What you need to produce from the material below is an exact transcription of the lines from the one with "The structure is" through the one with "and atoms, LDA**", both included, and no other line.

Top of Recorded data

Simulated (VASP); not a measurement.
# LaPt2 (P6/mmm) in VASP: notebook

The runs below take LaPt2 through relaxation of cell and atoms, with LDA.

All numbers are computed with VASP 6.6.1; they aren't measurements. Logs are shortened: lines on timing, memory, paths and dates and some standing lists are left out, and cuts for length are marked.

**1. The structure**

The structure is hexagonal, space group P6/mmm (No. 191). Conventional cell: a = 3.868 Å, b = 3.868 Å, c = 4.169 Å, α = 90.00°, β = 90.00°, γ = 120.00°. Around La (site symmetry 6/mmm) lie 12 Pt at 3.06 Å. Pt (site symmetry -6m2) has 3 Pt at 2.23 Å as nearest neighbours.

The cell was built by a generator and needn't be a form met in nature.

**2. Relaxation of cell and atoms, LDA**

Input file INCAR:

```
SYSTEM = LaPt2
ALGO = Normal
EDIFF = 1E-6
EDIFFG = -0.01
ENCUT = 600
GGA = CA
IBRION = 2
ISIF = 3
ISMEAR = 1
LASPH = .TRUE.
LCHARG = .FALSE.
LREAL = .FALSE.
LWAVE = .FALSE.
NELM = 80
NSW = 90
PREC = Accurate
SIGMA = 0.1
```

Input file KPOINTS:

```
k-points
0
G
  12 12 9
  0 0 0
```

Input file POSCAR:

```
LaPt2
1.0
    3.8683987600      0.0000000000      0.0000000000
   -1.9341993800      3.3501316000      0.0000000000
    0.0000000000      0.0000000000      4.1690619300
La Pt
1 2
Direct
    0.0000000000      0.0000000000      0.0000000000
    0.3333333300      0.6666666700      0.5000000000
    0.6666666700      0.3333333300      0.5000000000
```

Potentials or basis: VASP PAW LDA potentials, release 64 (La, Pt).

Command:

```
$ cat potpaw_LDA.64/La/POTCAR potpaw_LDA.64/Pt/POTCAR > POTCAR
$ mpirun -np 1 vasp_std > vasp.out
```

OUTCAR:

Bottom of Recorded data

§ Answer section
The structure is hexagonal, space group P6/mmm (No. 191). Conventional cell: a = 3.868 Å, b = 3.868 Å, c = 4.169 Å, α = 90.00°, β = 90.00°, γ = 120.00°. Around La (site symmetry 6/mmm) lie 12 Pt at 3.06 Å. Pt (site symmetry -6m2) has 3 Pt at 2.23 Å as nearest neighbours.

The cell was built by a generator and needn't be a form met in nature.

**2. Relaxation of cell and atoms, LDA**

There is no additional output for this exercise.